:: Task item ::
Give the records once more, exactly as they stand.

:: Extracted data ::
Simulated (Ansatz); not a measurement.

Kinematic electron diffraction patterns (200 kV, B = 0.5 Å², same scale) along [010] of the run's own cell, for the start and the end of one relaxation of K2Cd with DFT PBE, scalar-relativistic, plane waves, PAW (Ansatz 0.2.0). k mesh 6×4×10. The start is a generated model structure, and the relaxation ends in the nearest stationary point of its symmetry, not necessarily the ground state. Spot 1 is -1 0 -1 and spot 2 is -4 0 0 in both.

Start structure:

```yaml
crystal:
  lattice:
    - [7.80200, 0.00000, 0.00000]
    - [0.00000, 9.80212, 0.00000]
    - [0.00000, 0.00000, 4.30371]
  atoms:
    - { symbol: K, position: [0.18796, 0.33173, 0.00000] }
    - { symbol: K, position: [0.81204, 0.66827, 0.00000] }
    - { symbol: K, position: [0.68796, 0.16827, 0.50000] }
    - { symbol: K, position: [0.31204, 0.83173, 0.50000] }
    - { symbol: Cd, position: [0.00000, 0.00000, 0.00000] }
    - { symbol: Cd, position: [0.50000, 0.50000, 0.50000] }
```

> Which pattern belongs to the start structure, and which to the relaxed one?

:: Response area ::
Simulated (Ansatz); not a measurement.

Kinematic electron diffraction patterns (200 kV, B = 0.5 Å², same scale) along [010] of the run's own cell, for the start and the end of one relaxation of K2Cd with DFT PBE, scalar-relativistic, plane waves, PAW (Ansatz 0.2.0). k mesh 6×4×10. The start is a generated model structure, and the relaxation ends in the nearest stationary point of its symmetry, not necessarily the ground state. Spot 1 is -1 0 -1 and spot 2 is -4 0 0 in both.

Start structure:

```yaml
crystal:
  lattice:
    - [7.80200, 0.00000, 0.00000]
    - [0.00000, 9.80212, 0.00000]
    - [0.00000, 0.00000, 4.30371]
  atoms:
    - { symbol: K, position: [0.18796, 0.33173, 0.00000] }
    - { symbol: K, position: [0.81204, 0.66827, 0.00000] }
    - { symbol: K, position: [0.68796, 0.16827, 0.50000] }
    - { symbol: K, position: [0.31204, 0.83173, 0.50000] }
    - { symbol: Cd, position: [0.00000, 0.00000, 0.00000] }
    - { symbol: Cd, position: [0.50000, 0.50000, 0.50000] }
```

> Which pattern belongs to the start structure, and which to the relaxed one?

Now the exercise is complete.